(Beginning of Raw data)

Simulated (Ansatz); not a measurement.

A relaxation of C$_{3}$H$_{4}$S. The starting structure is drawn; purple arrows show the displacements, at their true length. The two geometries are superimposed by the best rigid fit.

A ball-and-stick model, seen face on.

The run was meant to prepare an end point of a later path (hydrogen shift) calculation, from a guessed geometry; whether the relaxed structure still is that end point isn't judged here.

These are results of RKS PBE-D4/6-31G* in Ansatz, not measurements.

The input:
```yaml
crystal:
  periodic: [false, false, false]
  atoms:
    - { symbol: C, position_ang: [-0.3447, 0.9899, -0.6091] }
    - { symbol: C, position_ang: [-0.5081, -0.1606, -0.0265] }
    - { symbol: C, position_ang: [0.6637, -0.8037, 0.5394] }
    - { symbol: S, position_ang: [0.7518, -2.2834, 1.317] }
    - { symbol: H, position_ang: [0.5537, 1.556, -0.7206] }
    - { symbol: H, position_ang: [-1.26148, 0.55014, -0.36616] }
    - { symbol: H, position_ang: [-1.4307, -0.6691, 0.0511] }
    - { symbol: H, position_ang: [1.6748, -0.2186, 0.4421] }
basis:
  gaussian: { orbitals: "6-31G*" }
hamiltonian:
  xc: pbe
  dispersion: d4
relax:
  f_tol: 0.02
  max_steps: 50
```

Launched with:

(End of Raw data)

Reproduce the entries above exactly, starting at their first line and finishing with the line that contains "A relaxation of".

Expected answer:
Simulated (Ansatz); not a measurement.

A relaxation of C$_{3}$H$_{4}$S. The starting structure is drawn; purple arrows show the displacements, at their true length. The two geometries are superimposed by the best rigid fit.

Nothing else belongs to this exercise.